[DATASET CONTENT]
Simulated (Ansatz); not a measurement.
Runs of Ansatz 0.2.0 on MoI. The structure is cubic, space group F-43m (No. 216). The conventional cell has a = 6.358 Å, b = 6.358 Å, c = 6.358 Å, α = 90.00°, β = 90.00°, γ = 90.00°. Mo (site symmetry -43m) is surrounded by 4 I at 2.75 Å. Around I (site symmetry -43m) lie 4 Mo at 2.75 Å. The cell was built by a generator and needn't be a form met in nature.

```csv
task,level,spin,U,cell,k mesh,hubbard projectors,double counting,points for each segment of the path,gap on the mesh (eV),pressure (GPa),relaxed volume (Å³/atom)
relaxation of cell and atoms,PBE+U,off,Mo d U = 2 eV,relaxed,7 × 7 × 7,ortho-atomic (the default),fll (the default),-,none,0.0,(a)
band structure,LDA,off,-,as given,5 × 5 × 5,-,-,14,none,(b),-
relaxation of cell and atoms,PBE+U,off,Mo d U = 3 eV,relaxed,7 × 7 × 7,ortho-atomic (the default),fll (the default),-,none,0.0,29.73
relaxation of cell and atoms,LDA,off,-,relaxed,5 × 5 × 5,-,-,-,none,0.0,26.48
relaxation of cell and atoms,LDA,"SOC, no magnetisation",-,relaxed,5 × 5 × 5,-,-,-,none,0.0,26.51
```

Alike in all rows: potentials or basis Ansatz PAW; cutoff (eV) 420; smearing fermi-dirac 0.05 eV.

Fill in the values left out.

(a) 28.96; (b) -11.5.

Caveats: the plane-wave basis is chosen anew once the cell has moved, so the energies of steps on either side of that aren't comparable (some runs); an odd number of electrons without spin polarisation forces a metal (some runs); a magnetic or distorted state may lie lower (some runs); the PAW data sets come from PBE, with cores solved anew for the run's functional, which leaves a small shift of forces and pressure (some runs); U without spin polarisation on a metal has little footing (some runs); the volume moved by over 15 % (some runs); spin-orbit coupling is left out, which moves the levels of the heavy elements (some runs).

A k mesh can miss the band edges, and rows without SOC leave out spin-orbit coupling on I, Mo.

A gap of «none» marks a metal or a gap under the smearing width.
[/DATASET CONTENT]

# WORK ORDER
Take the lines from the first line of the records through the line holding "(a) 28.96; (b) -11.5.", both included, and please reproduce them exactly with nothing added.

# EXERCISE OUTPUT
Simulated (Ansatz); not a measurement.
Runs of Ansatz 0.2.0 on MoI. The structure is cubic, space group F-43m (No. 216). The conventional cell has a = 6.358 Å, b = 6.358 Å, c = 6.358 Å, α = 90.00°, β = 90.00°, γ = 90.00°. Mo (site symmetry -43m) is surrounded by 4 I at 2.75 Å. Around I (site symmetry -43m) lie 4 Mo at 2.75 Å. The cell was built by a generator and needn't be a form met in nature.

```csv
task,level,spin,U,cell,k mesh,hubbard projectors,double counting,points for each segment of the path,gap on the mesh (eV),pressure (GPa),relaxed volume (Å³/atom)
relaxation of cell and atoms,PBE+U,off,Mo d U = 2 eV,relaxed,7 × 7 × 7,ortho-atomic (the default),fll (the default),-,none,0.0,(a)
band structure,LDA,off,-,as given,5 × 5 × 5,-,-,14,none,(b),-
relaxation of cell and atoms,PBE+U,off,Mo d U = 3 eV,relaxed,7 × 7 × 7,ortho-atomic (the default),fll (the default),-,none,0.0,29.73
relaxation of cell and atoms,LDA,off,-,relaxed,5 × 5 × 5,-,-,-,none,0.0,26.48
relaxation of cell and atoms,LDA,"SOC, no magnetisation",-,relaxed,5 × 5 × 5,-,-,-,none,0.0,26.51
```

Alike in all rows: potentials or basis Ansatz PAW; cutoff (eV) 420; smearing fermi-dirac 0.05 eV.

Fill in the values left out.

(a) 28.96; (b) -11.5.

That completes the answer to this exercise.